PROVIDED DATA:
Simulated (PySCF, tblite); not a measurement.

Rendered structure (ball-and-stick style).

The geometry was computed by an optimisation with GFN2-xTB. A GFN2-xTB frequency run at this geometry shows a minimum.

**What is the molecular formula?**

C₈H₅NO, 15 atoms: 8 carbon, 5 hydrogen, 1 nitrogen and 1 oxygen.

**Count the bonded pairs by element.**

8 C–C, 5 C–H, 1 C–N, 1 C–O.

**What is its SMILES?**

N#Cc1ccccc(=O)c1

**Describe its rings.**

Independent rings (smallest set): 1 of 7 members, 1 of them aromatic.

WORK ORDER:
In full and exactly as written, repeat the data.

EXERCISE OUTPUT:
Simulated (PySCF, tblite); not a measurement.

Rendered structure (ball-and-stick style).

The geometry was computed by an optimisation with GFN2-xTB. A GFN2-xTB frequency run at this geometry shows a minimum.

**What is the molecular formula?**

C₈H₅NO, 15 atoms: 8 carbon, 5 hydrogen, 1 nitrogen and 1 oxygen.

**Count the bonded pairs by element.**

8 C–C, 5 C–H, 1 C–N, 1 C–O.

**What is its SMILES?**

N#Cc1ccccc(=O)c1

**Describe its rings.**

Independent rings (smallest set): 1 of 7 members, 1 of them aromatic.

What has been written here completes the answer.